Provided records
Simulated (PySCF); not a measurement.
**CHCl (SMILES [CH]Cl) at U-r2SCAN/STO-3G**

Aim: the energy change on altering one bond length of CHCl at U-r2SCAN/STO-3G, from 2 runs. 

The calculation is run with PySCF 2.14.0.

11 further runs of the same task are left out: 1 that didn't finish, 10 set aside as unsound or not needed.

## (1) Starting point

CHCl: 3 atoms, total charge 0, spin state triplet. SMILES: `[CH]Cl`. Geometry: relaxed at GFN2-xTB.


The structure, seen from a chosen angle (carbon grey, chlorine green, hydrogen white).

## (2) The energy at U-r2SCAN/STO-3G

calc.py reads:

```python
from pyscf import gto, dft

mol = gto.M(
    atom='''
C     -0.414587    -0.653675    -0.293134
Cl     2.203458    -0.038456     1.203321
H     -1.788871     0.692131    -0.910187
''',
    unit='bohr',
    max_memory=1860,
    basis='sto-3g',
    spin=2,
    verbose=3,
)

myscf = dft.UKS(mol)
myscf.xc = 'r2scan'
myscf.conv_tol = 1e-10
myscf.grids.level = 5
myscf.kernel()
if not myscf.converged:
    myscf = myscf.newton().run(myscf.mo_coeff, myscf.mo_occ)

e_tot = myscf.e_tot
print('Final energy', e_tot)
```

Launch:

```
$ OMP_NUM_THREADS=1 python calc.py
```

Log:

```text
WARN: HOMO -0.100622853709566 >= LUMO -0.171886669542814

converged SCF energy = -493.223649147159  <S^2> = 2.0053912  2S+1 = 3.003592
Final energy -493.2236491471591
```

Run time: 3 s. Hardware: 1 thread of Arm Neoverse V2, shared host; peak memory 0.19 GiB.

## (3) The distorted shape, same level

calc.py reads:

Action item
Restate the data word for word. Begin at its first line, end at the line that contains "## (1) Starting point", and include both.

Written response
Simulated (PySCF); not a measurement.
**CHCl (SMILES [CH]Cl) at U-r2SCAN/STO-3G**

Aim: the energy change on altering one bond length of CHCl at U-r2SCAN/STO-3G, from 2 runs. 

The calculation is run with PySCF 2.14.0.

11 further runs of the same task are left out: 1 that didn't finish, 10 set aside as unsound or not needed.

## (1) Starting point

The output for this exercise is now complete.